→ **Work item**
Would you retype the whole listing exactly?

********
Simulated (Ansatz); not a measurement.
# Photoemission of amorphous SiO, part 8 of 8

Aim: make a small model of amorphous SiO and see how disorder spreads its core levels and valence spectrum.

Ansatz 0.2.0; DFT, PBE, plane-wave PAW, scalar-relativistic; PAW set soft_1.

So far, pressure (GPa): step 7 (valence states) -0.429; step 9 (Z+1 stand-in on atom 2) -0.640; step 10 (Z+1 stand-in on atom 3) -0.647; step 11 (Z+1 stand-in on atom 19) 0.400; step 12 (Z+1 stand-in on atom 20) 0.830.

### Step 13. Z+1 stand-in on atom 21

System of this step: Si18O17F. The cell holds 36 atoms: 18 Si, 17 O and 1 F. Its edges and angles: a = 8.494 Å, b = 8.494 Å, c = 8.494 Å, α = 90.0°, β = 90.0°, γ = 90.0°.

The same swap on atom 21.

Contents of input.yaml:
********

→ **Reply**
Simulated (Ansatz); not a measurement.
# Photoemission of amorphous SiO, part 8 of 8

Aim: make a small model of amorphous SiO and see how disorder spreads its core levels and valence spectrum.

Ansatz 0.2.0; DFT, PBE, plane-wave PAW, scalar-relativistic; PAW set soft_1.

So far, pressure (GPa): step 7 (valence states) -0.429; step 9 (Z+1 stand-in on atom 2) -0.640; step 10 (Z+1 stand-in on atom 3) -0.647; step 11 (Z+1 stand-in on atom 19) 0.400; step 12 (Z+1 stand-in on atom 20) 0.830.

### Step 13. Z+1 stand-in on atom 21

System of this step: Si18O17F. The cell holds 36 atoms: 18 Si, 17 O and 1 F. Its edges and angles: a = 8.494 Å, b = 8.494 Å, c = 8.494 Å, α = 90.0°, β = 90.0°, γ = 90.0°.

The same swap on atom 21.

Contents of input.yaml:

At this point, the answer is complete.